-*-

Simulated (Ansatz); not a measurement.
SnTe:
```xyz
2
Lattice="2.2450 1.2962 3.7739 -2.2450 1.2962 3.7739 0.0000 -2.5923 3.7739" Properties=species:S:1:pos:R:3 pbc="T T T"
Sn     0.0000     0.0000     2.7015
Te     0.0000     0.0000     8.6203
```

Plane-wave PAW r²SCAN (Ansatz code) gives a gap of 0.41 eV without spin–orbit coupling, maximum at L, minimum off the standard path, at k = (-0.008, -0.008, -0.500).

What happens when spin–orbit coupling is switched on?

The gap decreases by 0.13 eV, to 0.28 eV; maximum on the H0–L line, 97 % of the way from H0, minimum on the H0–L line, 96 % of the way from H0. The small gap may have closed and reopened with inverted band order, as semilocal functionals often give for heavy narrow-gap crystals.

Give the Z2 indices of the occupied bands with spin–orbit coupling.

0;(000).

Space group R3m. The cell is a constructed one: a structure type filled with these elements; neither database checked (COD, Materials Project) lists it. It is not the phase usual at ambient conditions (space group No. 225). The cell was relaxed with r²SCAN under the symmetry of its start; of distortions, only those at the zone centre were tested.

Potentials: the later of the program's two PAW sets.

-*-

Reproduce the records above exactly.

Simulated (Ansatz); not a measurement.
SnTe:
```xyz
2
Lattice="2.2450 1.2962 3.7739 -2.2450 1.2962 3.7739 0.0000 -2.5923 3.7739" Properties=species:S:1:pos:R:3 pbc="T T T"
Sn     0.0000     0.0000     2.7015
Te     0.0000     0.0000     8.6203
```

Plane-wave PAW r²SCAN (Ansatz code) gives a gap of 0.41 eV without spin–orbit coupling, maximum at L, minimum off the standard path, at k = (-0.008, -0.008, -0.500).

What happens when spin–orbit coupling is switched on?

The gap decreases by 0.13 eV, to 0.28 eV; maximum on the H0–L line, 97 % of the way from H0, minimum on the H0–L line, 96 % of the way from H0. The small gap may have closed and reopened with inverted band order, as semilocal functionals often give for heavy narrow-gap crystals.

Give the Z2 indices of the occupied bands with spin–orbit coupling.

0;(000).

Space group R3m. The cell is a constructed one: a structure type filled with these elements; neither database checked (COD, Materials Project) lists it. It is not the phase usual at ambient conditions (space group No. 225). The cell was relaxed with r²SCAN under the symmetry of its start; of distortions, only those at the zone centre were tested.

Potentials: the later of the program's two PAW sets.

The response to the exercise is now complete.